* **STORED DATA**
_____

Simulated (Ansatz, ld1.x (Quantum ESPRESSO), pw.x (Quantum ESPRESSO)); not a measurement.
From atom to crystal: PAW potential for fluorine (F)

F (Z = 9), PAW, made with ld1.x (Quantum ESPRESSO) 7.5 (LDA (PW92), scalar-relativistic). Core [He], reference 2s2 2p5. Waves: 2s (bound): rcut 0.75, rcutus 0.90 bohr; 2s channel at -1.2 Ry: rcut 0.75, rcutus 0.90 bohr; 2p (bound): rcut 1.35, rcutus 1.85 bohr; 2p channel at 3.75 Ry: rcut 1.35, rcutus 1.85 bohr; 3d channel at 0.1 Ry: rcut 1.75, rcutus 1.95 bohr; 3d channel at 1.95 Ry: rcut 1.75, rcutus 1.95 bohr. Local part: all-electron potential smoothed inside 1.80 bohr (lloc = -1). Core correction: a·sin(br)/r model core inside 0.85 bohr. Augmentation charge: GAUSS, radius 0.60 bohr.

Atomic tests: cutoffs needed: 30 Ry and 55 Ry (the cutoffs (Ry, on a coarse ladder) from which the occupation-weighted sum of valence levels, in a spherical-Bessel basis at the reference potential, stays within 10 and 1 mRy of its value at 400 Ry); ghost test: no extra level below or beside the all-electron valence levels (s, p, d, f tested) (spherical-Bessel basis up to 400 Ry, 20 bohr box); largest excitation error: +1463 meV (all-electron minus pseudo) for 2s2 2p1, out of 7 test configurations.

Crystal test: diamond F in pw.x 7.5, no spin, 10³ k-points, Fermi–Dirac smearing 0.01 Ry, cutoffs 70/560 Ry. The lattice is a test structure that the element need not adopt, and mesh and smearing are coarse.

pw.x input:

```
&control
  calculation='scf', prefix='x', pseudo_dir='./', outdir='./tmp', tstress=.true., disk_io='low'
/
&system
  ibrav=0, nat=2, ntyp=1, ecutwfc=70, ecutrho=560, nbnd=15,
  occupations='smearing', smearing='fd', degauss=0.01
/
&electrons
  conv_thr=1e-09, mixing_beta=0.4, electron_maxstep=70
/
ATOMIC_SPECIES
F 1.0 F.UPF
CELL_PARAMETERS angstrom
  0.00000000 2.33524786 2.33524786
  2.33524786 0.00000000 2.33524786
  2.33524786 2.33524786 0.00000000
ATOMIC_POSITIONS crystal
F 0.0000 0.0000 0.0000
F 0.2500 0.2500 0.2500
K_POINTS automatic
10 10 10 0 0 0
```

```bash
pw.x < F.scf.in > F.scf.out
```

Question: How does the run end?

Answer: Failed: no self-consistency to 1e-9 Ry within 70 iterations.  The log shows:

_____

* **ASSIGNMENT**
Looking at the data above, write out exactly the lines that start at the one containing "From atom to" and end at the one containing "F (Z = 9), PAW, made"; include both and nothing beyond.

* **WRITTEN REPLY**
From atom to crystal: PAW potential for fluorine (F)

F (Z = 9), PAW, made with ld1.x (Quantum ESPRESSO) 7.5 (LDA (PW92), scalar-relativistic). Core [He], reference 2s2 2p5. Waves: 2s (bound): rcut 0.75, rcutus 0.90 bohr; 2s channel at -1.2 Ry: rcut 0.75, rcutus 0.90 bohr; 2p (bound): rcut 1.35, rcutus 1.85 bohr; 2p channel at 3.75 Ry: rcut 1.35, rcutus 1.85 bohr; 3d channel at 0.1 Ry: rcut 1.75, rcutus 1.95 bohr; 3d channel at 1.95 Ry: rcut 1.75, rcutus 1.95 bohr. Local part: all-electron potential smoothed inside 1.80 bohr (lloc = -1). Core correction: a·sin(br)/r model core inside 0.85 bohr. Augmentation charge: GAUSS, radius 0.60 bohr.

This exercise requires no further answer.